__Required action__.
Write out each record again exactly as it stands.

__Data to examine__.
━━━━━━━━━━
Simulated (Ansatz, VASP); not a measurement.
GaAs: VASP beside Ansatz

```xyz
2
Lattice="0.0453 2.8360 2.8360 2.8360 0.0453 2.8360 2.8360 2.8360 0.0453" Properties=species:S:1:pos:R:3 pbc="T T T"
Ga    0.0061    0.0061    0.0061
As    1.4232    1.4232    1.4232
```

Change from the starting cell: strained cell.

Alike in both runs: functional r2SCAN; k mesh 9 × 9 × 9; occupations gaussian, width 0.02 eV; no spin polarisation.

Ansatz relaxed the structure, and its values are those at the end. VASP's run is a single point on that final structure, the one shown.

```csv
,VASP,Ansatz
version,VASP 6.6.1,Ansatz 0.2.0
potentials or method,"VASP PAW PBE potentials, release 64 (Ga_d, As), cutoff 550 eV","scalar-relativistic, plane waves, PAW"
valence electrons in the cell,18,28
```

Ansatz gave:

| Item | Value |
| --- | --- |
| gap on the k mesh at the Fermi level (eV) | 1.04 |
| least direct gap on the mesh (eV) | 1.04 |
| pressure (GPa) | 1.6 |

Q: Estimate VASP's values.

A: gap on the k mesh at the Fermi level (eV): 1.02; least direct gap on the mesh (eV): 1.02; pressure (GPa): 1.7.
━━━━━━━━━━

__Task solution__.
Simulated (Ansatz, VASP); not a measurement.
GaAs: VASP beside Ansatz

```xyz
2
Lattice="0.0453 2.8360 2.8360 2.8360 0.0453 2.8360 2.8360 2.8360 0.0453" Properties=species:S:1:pos:R:3 pbc="T T T"
Ga    0.0061    0.0061    0.0061
As    1.4232    1.4232    1.4232
```

Change from the starting cell: strained cell.

Alike in both runs: functional r2SCAN; k mesh 9 × 9 × 9; occupations gaussian, width 0.02 eV; no spin polarisation.

Ansatz relaxed the structure, and its values are those at the end. VASP's run is a single point on that final structure, the one shown.

```csv
,VASP,Ansatz
version,VASP 6.6.1,Ansatz 0.2.0
potentials or method,"VASP PAW PBE potentials, release 64 (Ga_d, As), cutoff 550 eV","scalar-relativistic, plane waves, PAW"
valence electrons in the cell,18,28
```

Ansatz gave:

| Item | Value |
| --- | --- |
| gap on the k mesh at the Fermi level (eV) | 1.04 |
| least direct gap on the mesh (eV) | 1.04 |
| pressure (GPa) | 1.6 |

Q: Estimate VASP's values.

A: gap on the k mesh at the Fermi level (eV): 1.02; least direct gap on the mesh (eV): 1.02; pressure (GPa): 1.7.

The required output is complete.